-- Requirement --
All lines of the data shown below should be output exactly as they stand.

-- Given entries --
▬▬▬
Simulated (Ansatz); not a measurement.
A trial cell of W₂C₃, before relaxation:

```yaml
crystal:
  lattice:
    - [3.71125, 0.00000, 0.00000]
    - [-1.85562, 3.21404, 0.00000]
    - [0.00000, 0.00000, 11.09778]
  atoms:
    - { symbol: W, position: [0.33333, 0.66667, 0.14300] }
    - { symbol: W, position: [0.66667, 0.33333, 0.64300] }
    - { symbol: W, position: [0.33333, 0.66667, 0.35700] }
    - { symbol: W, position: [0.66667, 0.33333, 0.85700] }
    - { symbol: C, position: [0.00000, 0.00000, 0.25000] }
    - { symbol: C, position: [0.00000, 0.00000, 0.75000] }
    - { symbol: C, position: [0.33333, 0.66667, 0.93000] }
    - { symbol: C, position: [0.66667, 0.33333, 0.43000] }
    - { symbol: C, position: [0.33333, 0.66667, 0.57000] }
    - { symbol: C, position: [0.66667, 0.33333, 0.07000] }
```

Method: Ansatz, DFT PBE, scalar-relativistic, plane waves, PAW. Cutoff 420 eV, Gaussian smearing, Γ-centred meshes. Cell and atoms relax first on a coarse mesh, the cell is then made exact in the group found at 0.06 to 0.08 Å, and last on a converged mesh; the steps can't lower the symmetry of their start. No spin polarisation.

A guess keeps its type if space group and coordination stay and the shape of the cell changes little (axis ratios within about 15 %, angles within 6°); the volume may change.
▬▬▬

-- Response box --
Simulated (Ansatz); not a measurement.
A trial cell of W₂C₃, before relaxation:

```yaml
crystal:
  lattice:
    - [3.71125, 0.00000, 0.00000]
    - [-1.85562, 3.21404, 0.00000]
    - [0.00000, 0.00000, 11.09778]
  atoms:
    - { symbol: W, position: [0.33333, 0.66667, 0.14300] }
    - { symbol: W, position: [0.66667, 0.33333, 0.64300] }
    - { symbol: W, position: [0.33333, 0.66667, 0.35700] }
    - { symbol: W, position: [0.66667, 0.33333, 0.85700] }
    - { symbol: C, position: [0.00000, 0.00000, 0.25000] }
    - { symbol: C, position: [0.00000, 0.00000, 0.75000] }
    - { symbol: C, position: [0.33333, 0.66667, 0.93000] }
    - { symbol: C, position: [0.66667, 0.33333, 0.43000] }
    - { symbol: C, position: [0.33333, 0.66667, 0.57000] }
    - { symbol: C, position: [0.66667, 0.33333, 0.07000] }
```

Method: Ansatz, DFT PBE, scalar-relativistic, plane waves, PAW. Cutoff 420 eV, Gaussian smearing, Γ-centred meshes. Cell and atoms relax first on a coarse mesh, the cell is then made exact in the group found at 0.06 to 0.08 Å, and last on a converged mesh; the steps can't lower the symmetry of their start. No spin polarisation.

A guess keeps its type if space group and coordination stay and the shape of the cell changes little (axis ratios within about 15 %, angles within 6°); the volume may change.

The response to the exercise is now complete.